## Data extracts
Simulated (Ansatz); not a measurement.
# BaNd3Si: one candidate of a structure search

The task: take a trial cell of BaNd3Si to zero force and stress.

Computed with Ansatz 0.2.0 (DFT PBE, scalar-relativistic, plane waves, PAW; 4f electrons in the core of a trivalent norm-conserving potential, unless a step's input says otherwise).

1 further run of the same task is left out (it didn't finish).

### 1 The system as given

## Work order
Look above and repeat, character for character, the lines from the first one to the line with "1 further run", counting both.

## Problem solution
Simulated (Ansatz); not a measurement.
# BaNd3Si: one candidate of a structure search

The task: take a trial cell of BaNd3Si to zero force and stress.

Computed with Ansatz 0.2.0 (DFT PBE, scalar-relativistic, plane waves, PAW; 4f electrons in the core of a trivalent norm-conserving potential, unless a step's input says otherwise).

1 further run of the same task is left out (it didn't finish).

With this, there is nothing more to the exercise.